## ASSIGNED TASK
In the records below, find the line with "4 | 0.194 |" and the line with "16 | 0.190 |". Print both exactly, along with every line between them, and no other line.

## MATERIAL SUPPLIED
BEGIN

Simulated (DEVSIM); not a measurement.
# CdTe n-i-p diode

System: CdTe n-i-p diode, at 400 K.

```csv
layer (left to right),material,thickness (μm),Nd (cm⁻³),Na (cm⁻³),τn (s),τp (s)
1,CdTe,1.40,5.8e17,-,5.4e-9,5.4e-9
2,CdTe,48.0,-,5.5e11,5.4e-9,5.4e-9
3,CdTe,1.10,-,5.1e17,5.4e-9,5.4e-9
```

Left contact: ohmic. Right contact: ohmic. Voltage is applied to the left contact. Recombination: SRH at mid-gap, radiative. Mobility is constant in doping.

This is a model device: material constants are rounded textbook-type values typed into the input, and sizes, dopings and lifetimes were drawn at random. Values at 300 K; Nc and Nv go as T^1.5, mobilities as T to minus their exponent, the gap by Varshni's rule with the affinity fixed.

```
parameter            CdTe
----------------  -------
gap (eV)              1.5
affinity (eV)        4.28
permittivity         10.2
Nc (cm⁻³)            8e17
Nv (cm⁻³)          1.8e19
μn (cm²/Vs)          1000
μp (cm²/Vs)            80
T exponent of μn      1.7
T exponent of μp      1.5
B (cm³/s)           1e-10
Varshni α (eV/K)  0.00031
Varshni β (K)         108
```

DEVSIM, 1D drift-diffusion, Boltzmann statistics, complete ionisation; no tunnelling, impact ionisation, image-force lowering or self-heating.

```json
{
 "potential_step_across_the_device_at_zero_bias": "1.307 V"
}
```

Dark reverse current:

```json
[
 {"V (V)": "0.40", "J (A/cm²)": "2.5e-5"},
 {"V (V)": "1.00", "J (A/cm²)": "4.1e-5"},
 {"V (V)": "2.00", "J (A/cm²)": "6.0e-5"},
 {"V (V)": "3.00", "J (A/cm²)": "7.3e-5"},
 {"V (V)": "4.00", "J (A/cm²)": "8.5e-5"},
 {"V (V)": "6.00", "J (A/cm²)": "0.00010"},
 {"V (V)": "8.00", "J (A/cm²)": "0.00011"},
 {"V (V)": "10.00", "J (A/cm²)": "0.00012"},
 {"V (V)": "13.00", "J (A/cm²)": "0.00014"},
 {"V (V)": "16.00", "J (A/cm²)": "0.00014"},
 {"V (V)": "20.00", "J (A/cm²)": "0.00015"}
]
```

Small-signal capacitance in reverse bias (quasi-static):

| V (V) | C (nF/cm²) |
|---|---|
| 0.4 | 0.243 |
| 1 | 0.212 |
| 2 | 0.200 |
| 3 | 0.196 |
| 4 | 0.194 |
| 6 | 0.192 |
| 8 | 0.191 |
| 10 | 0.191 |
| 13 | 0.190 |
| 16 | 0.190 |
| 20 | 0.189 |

END

## EXERCISE RESULT
| 4 | 0.194 |
| 6 | 0.192 |
| 8 | 0.191 |
| 10 | 0.191 |
| 13 | 0.190 |
| 16 | 0.190 |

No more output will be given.